Brief.
Up to and including the line with "1.213 eV/Å |", please set down the entries below exactly, starting from the first line.

The data.
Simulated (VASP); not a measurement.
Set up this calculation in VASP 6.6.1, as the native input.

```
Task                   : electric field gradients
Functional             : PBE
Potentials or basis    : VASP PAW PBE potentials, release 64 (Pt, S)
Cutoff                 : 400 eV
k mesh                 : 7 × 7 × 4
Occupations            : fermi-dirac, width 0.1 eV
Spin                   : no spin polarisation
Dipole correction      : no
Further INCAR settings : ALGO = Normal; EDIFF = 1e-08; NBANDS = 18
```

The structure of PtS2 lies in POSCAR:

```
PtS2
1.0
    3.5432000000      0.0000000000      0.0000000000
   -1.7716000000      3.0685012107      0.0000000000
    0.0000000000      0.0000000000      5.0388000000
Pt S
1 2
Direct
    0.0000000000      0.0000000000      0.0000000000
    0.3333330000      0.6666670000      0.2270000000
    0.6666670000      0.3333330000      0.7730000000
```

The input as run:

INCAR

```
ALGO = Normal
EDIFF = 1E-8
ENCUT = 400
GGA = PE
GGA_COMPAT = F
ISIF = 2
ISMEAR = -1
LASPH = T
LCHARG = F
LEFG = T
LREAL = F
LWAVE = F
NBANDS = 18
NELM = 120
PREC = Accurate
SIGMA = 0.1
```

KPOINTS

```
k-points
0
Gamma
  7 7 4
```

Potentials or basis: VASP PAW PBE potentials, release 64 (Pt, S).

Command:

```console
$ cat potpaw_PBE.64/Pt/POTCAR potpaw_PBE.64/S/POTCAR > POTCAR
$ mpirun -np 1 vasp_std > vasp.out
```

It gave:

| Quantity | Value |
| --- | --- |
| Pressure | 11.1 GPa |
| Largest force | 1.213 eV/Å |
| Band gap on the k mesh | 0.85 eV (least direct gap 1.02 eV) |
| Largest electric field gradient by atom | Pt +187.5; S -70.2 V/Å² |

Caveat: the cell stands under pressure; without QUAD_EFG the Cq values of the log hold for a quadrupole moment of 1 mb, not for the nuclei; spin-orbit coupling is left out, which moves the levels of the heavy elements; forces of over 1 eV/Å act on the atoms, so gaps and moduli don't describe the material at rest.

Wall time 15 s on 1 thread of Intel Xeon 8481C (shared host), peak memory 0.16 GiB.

Result.
Simulated (VASP); not a measurement.
Set up this calculation in VASP 6.6.1, as the native input.

```
Task                   : electric field gradients
Functional             : PBE
Potentials or basis    : VASP PAW PBE potentials, release 64 (Pt, S)
Cutoff                 : 400 eV
k mesh                 : 7 × 7 × 4
Occupations            : fermi-dirac, width 0.1 eV
Spin                   : no spin polarisation
Dipole correction      : no
Further INCAR settings : ALGO = Normal; EDIFF = 1e-08; NBANDS = 18
```

The structure of PtS2 lies in POSCAR:

```
PtS2
1.0
    3.5432000000      0.0000000000      0.0000000000
   -1.7716000000      3.0685012107      0.0000000000
    0.0000000000      0.0000000000      5.0388000000
Pt S
1 2
Direct
    0.0000000000      0.0000000000      0.0000000000
    0.3333330000      0.6666670000      0.2270000000
    0.6666670000      0.3333330000      0.7730000000
```

The input as run:

INCAR

```
ALGO = Normal
EDIFF = 1E-8
ENCUT = 400
GGA = PE
GGA_COMPAT = F
ISIF = 2
ISMEAR = -1
LASPH = T
LCHARG = F
LEFG = T
LREAL = F
LWAVE = F
NBANDS = 18
NELM = 120
PREC = Accurate
SIGMA = 0.1
```

KPOINTS

```
k-points
0
Gamma
  7 7 4
```

Potentials or basis: VASP PAW PBE potentials, release 64 (Pt, S).

Command:

```console
$ cat potpaw_PBE.64/Pt/POTCAR potpaw_PBE.64/S/POTCAR > POTCAR
$ mpirun -np 1 vasp_std > vasp.out
```

It gave:

| Quantity | Value |
| --- | --- |
| Pressure | 11.1 GPa |
| Largest force | 1.213 eV/Å |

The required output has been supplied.